Records provided =
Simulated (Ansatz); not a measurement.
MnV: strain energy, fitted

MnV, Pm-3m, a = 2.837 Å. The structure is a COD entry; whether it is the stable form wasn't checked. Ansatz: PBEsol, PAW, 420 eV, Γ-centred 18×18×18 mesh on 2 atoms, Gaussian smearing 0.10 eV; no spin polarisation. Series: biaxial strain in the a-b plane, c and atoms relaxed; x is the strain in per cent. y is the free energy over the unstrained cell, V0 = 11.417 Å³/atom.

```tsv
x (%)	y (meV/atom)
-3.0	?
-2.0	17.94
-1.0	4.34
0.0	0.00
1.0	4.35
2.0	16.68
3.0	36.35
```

Brief =
Copy out the material word for word and line for line.

Exercise result =
Simulated (Ansatz); not a measurement.
MnV: strain energy, fitted

MnV, Pm-3m, a = 2.837 Å. The structure is a COD entry; whether it is the stable form wasn't checked. Ansatz: PBEsol, PAW, 420 eV, Γ-centred 18×18×18 mesh on 2 atoms, Gaussian smearing 0.10 eV; no spin polarisation. Series: biaxial strain in the a-b plane, c and atoms relaxed; x is the strain in per cent. y is the free energy over the unstrained cell, V0 = 11.417 Å³/atom.

```tsv
x (%)	y (meV/atom)
-3.0	?
-2.0	17.94
-1.0	4.34
0.0	0.00
1.0	4.35
2.0	16.68
3.0	36.35
```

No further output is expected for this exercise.